Work instruction:
Could you write out the opening lines of the data, word for word, stopping after the line that contains "Functional | PBE |"?

#### Data supplied
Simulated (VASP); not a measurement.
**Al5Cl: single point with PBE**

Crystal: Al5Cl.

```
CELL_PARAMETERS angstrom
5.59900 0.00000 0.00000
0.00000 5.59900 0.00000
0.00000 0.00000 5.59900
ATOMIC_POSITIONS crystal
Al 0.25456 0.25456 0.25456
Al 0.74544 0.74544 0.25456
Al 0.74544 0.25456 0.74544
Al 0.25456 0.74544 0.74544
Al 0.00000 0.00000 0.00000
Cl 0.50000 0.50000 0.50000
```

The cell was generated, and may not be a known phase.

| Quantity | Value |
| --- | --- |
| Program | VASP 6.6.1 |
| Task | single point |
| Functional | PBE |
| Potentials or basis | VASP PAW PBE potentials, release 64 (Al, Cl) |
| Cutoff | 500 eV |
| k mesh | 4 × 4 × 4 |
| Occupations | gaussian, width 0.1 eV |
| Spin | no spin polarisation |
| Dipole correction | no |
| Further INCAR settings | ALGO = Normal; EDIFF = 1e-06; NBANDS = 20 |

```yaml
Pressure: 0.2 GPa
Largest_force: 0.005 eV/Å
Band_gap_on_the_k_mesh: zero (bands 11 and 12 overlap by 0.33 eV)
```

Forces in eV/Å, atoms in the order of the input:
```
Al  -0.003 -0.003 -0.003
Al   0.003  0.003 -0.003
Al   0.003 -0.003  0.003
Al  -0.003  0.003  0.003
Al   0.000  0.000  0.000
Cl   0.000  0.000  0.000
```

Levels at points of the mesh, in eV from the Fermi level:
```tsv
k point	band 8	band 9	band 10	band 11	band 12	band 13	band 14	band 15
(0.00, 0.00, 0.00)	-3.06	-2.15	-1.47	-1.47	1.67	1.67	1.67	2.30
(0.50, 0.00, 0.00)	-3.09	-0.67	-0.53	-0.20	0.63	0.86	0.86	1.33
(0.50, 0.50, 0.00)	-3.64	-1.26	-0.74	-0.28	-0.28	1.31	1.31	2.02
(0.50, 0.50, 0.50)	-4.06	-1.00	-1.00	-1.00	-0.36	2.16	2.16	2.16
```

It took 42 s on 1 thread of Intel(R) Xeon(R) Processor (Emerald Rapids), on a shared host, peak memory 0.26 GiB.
########

Response area:
Simulated (VASP); not a measurement.
**Al5Cl: single point with PBE**

Crystal: Al5Cl.

```
CELL_PARAMETERS angstrom
5.59900 0.00000 0.00000
0.00000 5.59900 0.00000
0.00000 0.00000 5.59900
ATOMIC_POSITIONS crystal
Al 0.25456 0.25456 0.25456
Al 0.74544 0.74544 0.25456
Al 0.74544 0.25456 0.74544
Al 0.25456 0.74544 0.74544
Al 0.00000 0.00000 0.00000
Cl 0.50000 0.50000 0.50000
```

The cell was generated, and may not be a known phase.

| Quantity | Value |
| --- | --- |
| Program | VASP 6.6.1 |
| Task | single point |
| Functional | PBE |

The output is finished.